* _Assigned task_
The expected output is the complete data, reproduced exactly.

* _Data extract_
__________

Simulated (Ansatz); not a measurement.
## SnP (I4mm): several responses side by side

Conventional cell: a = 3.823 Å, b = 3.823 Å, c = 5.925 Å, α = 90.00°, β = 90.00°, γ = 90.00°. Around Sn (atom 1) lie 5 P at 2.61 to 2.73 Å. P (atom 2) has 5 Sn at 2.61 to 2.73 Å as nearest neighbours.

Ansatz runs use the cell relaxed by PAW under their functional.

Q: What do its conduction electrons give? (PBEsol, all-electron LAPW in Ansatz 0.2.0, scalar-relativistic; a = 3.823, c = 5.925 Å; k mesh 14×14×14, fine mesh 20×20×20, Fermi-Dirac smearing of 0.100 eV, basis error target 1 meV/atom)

__________

* _Your response_
Simulated (Ansatz); not a measurement.
## SnP (I4mm): several responses side by side

Conventional cell: a = 3.823 Å, b = 3.823 Å, c = 5.925 Å, α = 90.00°, β = 90.00°, γ = 90.00°. Around Sn (atom 1) lie 5 P at 2.61 to 2.73 Å. P (atom 2) has 5 Sn at 2.61 to 2.73 Å as nearest neighbours.

Ansatz runs use the cell relaxed by PAW under their functional.

Q: What do its conduction electrons give? (PBEsol, all-electron LAPW in Ansatz 0.2.0, scalar-relativistic; a = 3.823, c = 5.925 Å; k mesh 14×14×14, fine mesh 20×20×20, Fermi-Dirac smearing of 0.100 eV, basis error target 1 meV/atom)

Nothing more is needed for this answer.